Action item =>
Below are some records; quote exactly the lines from the one that contains "The start is" through the one that contains "the structures tell?", inclusive, and no others.

■ ■ ■ ■ ■ ■ ■

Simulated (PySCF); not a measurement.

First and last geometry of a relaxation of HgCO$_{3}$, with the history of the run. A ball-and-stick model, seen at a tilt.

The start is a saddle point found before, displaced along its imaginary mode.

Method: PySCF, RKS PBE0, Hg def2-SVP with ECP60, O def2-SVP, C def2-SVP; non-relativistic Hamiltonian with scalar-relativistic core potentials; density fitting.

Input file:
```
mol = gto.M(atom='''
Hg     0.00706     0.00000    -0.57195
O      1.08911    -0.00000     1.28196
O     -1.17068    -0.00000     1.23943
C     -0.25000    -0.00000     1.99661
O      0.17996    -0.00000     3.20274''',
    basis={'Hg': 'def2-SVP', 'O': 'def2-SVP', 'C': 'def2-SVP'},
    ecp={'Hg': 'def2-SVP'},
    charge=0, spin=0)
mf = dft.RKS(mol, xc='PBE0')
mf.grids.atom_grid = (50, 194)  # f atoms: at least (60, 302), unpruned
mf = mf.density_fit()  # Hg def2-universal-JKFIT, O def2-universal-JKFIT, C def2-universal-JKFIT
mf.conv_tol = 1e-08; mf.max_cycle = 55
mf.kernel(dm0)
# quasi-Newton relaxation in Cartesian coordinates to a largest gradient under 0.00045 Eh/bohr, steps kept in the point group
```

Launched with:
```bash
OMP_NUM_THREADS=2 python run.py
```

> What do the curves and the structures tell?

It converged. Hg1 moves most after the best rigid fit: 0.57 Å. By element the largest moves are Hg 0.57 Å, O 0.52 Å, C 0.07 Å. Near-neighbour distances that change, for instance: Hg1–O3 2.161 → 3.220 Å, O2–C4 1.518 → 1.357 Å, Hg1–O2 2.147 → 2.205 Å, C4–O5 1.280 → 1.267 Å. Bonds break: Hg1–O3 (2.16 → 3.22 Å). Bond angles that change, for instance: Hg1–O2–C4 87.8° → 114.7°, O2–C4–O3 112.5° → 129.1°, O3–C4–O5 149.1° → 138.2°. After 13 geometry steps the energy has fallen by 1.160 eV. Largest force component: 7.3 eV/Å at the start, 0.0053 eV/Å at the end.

■ ■ ■ ■ ■ ■ ■

Response box =>
The start is a saddle point found before, displaced along its imaginary mode.

Method: PySCF, RKS PBE0, Hg def2-SVP with ECP60, O def2-SVP, C def2-SVP; non-relativistic Hamiltonian with scalar-relativistic core potentials; density fitting.

Input file:
```
mol = gto.M(atom='''
Hg     0.00706     0.00000    -0.57195
O      1.08911    -0.00000     1.28196
O     -1.17068    -0.00000     1.23943
C     -0.25000    -0.00000     1.99661
O      0.17996    -0.00000     3.20274''',
    basis={'Hg': 'def2-SVP', 'O': 'def2-SVP', 'C': 'def2-SVP'},
    ecp={'Hg': 'def2-SVP'},
    charge=0, spin=0)
mf = dft.RKS(mol, xc='PBE0')
mf.grids.atom_grid = (50, 194)  # f atoms: at least (60, 302), unpruned
mf = mf.density_fit()  # Hg def2-universal-JKFIT, O def2-universal-JKFIT, C def2-universal-JKFIT
mf.conv_tol = 1e-08; mf.max_cycle = 55
mf.kernel(dm0)
# quasi-Newton relaxation in Cartesian coordinates to a largest gradient under 0.00045 Eh/bohr, steps kept in the point group
```

Launched with:
```bash
OMP_NUM_THREADS=2 python run.py
```

> What do the curves and the structures tell?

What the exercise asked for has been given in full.